§ **ACTION ITEM**:
From top to bottom, restate the entries below word for word.

:: SUPPLIED DATA ::
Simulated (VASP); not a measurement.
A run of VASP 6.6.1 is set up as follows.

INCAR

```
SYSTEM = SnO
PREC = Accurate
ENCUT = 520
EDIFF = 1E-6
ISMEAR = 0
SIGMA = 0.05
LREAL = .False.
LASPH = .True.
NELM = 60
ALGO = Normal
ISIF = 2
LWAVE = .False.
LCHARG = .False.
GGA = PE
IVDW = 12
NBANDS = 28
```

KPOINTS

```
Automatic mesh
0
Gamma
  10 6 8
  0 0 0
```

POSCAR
:::

§ **WRITTEN SOLUTION**:
Simulated (VASP); not a measurement.
A run of VASP 6.6.1 is set up as follows.

INCAR

```
SYSTEM = SnO
PREC = Accurate
ENCUT = 520
EDIFF = 1E-6
ISMEAR = 0
SIGMA = 0.05
LREAL = .False.
LASPH = .True.
NELM = 60
ALGO = Normal
ISIF = 2
LWAVE = .False.
LCHARG = .False.
GGA = PE
IVDW = 12
NBANDS = 28
```

KPOINTS

```
Automatic mesh
0
Gamma
  10 6 8
  0 0 0
```

POSCAR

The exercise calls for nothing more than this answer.